ACTION ITEM:
Here is a listing. Repeat it exactly and in its entirety.

# # # #

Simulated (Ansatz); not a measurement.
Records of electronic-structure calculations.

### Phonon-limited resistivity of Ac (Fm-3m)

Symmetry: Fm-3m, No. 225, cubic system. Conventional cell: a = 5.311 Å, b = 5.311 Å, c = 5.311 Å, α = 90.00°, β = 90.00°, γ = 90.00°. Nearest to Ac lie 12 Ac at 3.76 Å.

# # # #

ANSWER BOX:
Simulated (Ansatz); not a measurement.
Records of electronic-structure calculations.

### Phonon-limited resistivity of Ac (Fm-3m)

Symmetry: Fm-3m, No. 225, cubic system. Conventional cell: a = 5.311 Å, b = 5.311 Å, c = 5.311 Å, α = 90.00°, β = 90.00°, γ = 90.00°. Nearest to Ac lie 12 Ac at 3.76 Å.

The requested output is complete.